- SOURCE DATA -
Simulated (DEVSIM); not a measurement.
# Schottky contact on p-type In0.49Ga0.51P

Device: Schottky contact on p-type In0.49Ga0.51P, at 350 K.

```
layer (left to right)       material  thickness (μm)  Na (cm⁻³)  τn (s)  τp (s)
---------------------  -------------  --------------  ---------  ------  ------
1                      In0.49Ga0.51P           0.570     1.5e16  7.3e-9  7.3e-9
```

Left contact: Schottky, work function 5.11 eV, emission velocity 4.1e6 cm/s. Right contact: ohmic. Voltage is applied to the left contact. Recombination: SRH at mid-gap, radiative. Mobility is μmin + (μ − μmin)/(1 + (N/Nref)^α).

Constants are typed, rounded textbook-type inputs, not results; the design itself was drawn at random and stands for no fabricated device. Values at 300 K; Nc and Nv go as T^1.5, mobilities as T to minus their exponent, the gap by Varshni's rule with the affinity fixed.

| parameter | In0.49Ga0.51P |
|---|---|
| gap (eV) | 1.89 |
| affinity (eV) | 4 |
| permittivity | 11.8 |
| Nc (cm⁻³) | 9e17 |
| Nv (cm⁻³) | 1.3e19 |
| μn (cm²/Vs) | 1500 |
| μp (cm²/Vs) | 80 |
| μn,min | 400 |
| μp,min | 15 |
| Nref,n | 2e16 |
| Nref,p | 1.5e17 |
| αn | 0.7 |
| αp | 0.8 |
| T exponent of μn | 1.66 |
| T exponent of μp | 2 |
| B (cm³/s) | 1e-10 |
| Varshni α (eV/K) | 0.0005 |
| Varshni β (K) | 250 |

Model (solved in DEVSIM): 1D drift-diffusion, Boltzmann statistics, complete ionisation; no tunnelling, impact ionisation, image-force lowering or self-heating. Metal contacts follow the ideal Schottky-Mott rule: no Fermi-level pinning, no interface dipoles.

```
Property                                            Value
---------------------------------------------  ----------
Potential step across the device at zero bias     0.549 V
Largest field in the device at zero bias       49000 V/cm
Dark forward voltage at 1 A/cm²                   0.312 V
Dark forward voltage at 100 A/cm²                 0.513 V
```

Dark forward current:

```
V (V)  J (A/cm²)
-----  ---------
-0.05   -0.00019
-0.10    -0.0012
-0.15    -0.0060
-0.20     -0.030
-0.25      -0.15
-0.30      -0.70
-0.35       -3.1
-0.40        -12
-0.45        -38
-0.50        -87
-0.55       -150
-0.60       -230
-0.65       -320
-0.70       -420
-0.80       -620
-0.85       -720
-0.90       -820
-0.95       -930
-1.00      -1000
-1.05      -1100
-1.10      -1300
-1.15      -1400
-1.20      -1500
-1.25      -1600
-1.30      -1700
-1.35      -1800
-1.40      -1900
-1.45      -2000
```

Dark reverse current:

- WORK REQUEST -
Each line from the top of the material above, through the one that contains "Left contact: Schottky, work", should be restated word for word.

- WORKED SOLUTION -
Simulated (DEVSIM); not a measurement.
# Schottky contact on p-type In0.49Ga0.51P

Device: Schottky contact on p-type In0.49Ga0.51P, at 350 K.

```
layer (left to right)       material  thickness (μm)  Na (cm⁻³)  τn (s)  τp (s)
---------------------  -------------  --------------  ---------  ------  ------
1                      In0.49Ga0.51P           0.570     1.5e16  7.3e-9  7.3e-9
```

Left contact: Schottky, work function 5.11 eV, emission velocity 4.1e6 cm/s. Right contact: ohmic. Voltage is applied to the left contact. Recombination: SRH at mid-gap, radiative. Mobility is μmin + (μ − μmin)/(1 + (N/Nref)^α).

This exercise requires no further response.